> [ASSIGNMENT] Retype verbatim the lines of the listing, from the very first through the line with "(a) -3.9; (b) 3.92; (c) 15.5.".

> [SUPPLIED INFORMATION]
+ + + + + + +

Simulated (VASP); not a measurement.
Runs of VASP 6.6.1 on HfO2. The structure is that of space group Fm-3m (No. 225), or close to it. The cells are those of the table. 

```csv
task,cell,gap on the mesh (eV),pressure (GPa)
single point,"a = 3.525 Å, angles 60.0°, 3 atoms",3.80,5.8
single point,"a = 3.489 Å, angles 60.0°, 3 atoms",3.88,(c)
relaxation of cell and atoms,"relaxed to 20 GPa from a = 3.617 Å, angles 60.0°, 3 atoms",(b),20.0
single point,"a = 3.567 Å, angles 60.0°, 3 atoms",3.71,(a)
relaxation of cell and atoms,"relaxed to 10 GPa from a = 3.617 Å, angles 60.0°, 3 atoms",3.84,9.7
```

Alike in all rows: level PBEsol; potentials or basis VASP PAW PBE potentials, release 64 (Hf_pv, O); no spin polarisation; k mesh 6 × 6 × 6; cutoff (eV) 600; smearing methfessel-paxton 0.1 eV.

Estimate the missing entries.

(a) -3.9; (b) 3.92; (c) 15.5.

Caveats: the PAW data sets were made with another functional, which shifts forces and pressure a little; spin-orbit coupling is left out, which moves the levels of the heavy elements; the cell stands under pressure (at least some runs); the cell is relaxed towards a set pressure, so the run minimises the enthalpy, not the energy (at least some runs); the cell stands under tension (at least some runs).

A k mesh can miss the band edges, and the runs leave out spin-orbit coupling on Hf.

+ + + + + + +

> [RESPONSE]
Simulated (VASP); not a measurement.
Runs of VASP 6.6.1 on HfO2. The structure is that of space group Fm-3m (No. 225), or close to it. The cells are those of the table. 

```csv
task,cell,gap on the mesh (eV),pressure (GPa)
single point,"a = 3.525 Å, angles 60.0°, 3 atoms",3.80,5.8
single point,"a = 3.489 Å, angles 60.0°, 3 atoms",3.88,(c)
relaxation of cell and atoms,"relaxed to 20 GPa from a = 3.617 Å, angles 60.0°, 3 atoms",(b),20.0
single point,"a = 3.567 Å, angles 60.0°, 3 atoms",3.71,(a)
relaxation of cell and atoms,"relaxed to 10 GPa from a = 3.617 Å, angles 60.0°, 3 atoms",3.84,9.7
```

Alike in all rows: level PBEsol; potentials or basis VASP PAW PBE potentials, release 64 (Hf_pv, O); no spin polarisation; k mesh 6 × 6 × 6; cutoff (eV) 600; smearing methfessel-paxton 0.1 eV.

Estimate the missing entries.

(a) -3.9; (b) 3.92; (c) 15.5.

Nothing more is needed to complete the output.